# DATA SUPPLIED
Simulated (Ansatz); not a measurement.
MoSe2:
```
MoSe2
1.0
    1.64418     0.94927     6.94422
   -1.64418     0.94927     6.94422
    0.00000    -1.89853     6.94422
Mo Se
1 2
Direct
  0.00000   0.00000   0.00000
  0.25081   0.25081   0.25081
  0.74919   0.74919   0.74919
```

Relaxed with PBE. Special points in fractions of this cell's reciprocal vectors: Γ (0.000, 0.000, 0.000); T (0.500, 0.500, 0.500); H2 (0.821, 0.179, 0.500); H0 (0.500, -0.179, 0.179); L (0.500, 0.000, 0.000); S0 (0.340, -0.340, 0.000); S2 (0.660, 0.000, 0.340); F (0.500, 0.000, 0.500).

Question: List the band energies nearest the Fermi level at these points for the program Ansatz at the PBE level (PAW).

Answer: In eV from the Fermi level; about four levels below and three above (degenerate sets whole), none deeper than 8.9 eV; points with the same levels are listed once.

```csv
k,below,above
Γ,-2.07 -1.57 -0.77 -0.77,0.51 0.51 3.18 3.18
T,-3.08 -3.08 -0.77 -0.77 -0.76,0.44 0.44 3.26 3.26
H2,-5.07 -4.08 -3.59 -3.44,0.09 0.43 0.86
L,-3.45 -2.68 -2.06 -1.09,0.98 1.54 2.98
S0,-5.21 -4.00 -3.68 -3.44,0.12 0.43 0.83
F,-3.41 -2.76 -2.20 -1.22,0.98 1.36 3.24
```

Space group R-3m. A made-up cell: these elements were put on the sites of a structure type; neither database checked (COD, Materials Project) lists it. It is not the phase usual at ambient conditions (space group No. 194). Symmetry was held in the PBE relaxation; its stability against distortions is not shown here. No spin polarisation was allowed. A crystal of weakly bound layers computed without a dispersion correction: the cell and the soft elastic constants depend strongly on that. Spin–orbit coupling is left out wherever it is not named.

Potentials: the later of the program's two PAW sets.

# TASK ITEM
Please give back exactly the lines of the listing above that run from the one containing "Relaxed with PBE." through the one containing "Space group R-3m.", and only those.

# RESULT
Relaxed with PBE. Special points in fractions of this cell's reciprocal vectors: Γ (0.000, 0.000, 0.000); T (0.500, 0.500, 0.500); H2 (0.821, 0.179, 0.500); H0 (0.500, -0.179, 0.179); L (0.500, 0.000, 0.000); S0 (0.340, -0.340, 0.000); S2 (0.660, 0.000, 0.340); F (0.500, 0.000, 0.500).

Question: List the band energies nearest the Fermi level at these points for the program Ansatz at the PBE level (PAW).

Answer: In eV from the Fermi level; about four levels below and three above (degenerate sets whole), none deeper than 8.9 eV; points with the same levels are listed once.

```csv
k,below,above
Γ,-2.07 -1.57 -0.77 -0.77,0.51 0.51 3.18 3.18
T,-3.08 -3.08 -0.77 -0.77 -0.76,0.44 0.44 3.26 3.26
H2,-5.07 -4.08 -3.59 -3.44,0.09 0.43 0.86
L,-3.45 -2.68 -2.06 -1.09,0.98 1.54 2.98
S0,-5.21 -4.00 -3.68 -3.44,0.12 0.43 0.83
F,-3.41 -2.76 -2.20 -1.22,0.98 1.36 3.24
```

Space group R-3m. A made-up cell: these elements were put on the sites of a structure type; neither database checked (COD, Materials Project) lists it. It is not the phase usual at ambient conditions (space group No. 194). Symmetry was held in the PBE relaxation; its stability against distortions is not shown here. No spin polarisation was allowed. A crystal of weakly bound layers computed without a dispersion correction: the cell and the soft elastic constants depend strongly on that. Spin–orbit coupling is left out wherever it is not named.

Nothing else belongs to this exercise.